[Data extract]:
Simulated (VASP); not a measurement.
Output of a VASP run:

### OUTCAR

[Work request]: A faithful, word-for-word transcription of the data above is required.

[Solution]:
Simulated (VASP); not a measurement.
Output of a VASP run:

### OUTCAR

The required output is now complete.